__PROVIDED RECORDS__
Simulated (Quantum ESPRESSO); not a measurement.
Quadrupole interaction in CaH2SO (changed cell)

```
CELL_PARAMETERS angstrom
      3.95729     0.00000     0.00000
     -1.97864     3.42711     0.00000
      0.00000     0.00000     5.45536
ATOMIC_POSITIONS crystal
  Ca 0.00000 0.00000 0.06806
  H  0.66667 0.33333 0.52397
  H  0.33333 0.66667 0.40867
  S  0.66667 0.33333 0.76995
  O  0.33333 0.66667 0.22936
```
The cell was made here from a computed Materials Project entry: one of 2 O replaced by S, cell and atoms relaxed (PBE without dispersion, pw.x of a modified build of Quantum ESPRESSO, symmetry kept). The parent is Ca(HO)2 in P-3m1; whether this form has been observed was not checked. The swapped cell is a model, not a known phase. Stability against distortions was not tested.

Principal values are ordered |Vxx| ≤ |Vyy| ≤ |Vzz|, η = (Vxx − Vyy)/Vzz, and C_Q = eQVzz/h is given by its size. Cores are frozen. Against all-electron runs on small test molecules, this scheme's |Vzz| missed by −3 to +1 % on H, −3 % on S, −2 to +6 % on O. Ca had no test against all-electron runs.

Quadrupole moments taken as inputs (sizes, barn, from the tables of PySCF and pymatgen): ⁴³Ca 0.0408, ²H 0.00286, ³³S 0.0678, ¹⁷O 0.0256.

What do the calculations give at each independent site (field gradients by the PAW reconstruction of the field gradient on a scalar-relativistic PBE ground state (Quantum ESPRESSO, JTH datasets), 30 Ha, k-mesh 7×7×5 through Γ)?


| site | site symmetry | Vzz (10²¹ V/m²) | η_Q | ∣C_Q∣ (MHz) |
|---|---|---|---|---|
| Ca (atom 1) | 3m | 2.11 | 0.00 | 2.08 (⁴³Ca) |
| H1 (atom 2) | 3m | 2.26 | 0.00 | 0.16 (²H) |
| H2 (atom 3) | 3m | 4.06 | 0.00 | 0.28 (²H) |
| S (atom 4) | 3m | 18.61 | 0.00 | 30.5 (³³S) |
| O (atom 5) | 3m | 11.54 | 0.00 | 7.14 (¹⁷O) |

__REQUIRED ACTION__
Within the data above, the lines from the one with "Quadrupole moments taken" to the one with "30.5 (³³S) |" must be repeated exactly; no other line belongs in the answer.

__WORKED SOLUTION__
Quadrupole moments taken as inputs (sizes, barn, from the tables of PySCF and pymatgen): ⁴³Ca 0.0408, ²H 0.00286, ³³S 0.0678, ¹⁷O 0.0256.

What do the calculations give at each independent site (field gradients by the PAW reconstruction of the field gradient on a scalar-relativistic PBE ground state (Quantum ESPRESSO, JTH datasets), 30 Ha, k-mesh 7×7×5 through Γ)?


| site | site symmetry | Vzz (10²¹ V/m²) | η_Q | ∣C_Q∣ (MHz) |
|---|---|---|---|---|
| Ca (atom 1) | 3m | 2.11 | 0.00 | 2.08 (⁴³Ca) |
| H1 (atom 2) | 3m | 2.26 | 0.00 | 0.16 (²H) |
| H2 (atom 3) | 3m | 4.06 | 0.00 | 0.28 (²H) |
| S (atom 4) | 3m | 18.61 | 0.00 | 30.5 (³³S) |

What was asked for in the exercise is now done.